......
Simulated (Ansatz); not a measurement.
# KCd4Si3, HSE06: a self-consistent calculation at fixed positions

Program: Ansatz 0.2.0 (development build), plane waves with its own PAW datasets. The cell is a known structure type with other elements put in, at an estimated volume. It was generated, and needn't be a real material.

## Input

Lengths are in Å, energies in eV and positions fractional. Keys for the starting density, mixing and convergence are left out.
......

▶ Assigned task
Please transcribe the records in full, keeping every word as it is.

▶ Solution
Simulated (Ansatz); not a measurement.
# KCd4Si3, HSE06: a self-consistent calculation at fixed positions

Program: Ansatz 0.2.0 (development build), plane waves with its own PAW datasets. The cell is a known structure type with other elements put in, at an estimated volume. It was generated, and needn't be a real material.

## Input

Lengths are in Å, energies in eV and positions fractional. Keys for the starting density, mixing and convergence are left out.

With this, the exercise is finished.